_Assigned task_
Reproduce the listing exactly, keeping every word as it is.

++++

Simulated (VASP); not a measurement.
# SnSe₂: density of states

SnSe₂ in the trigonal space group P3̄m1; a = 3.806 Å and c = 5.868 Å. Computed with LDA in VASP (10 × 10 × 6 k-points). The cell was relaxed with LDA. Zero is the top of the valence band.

++++

_Problem solution_
Simulated (VASP); not a measurement.
# SnSe₂: density of states

SnSe₂ in the trigonal space group P3̄m1; a = 3.806 Å and c = 5.868 Å. Computed with LDA in VASP (10 × 10 × 6 k-points). The cell was relaxed with LDA. Zero is the top of the valence band.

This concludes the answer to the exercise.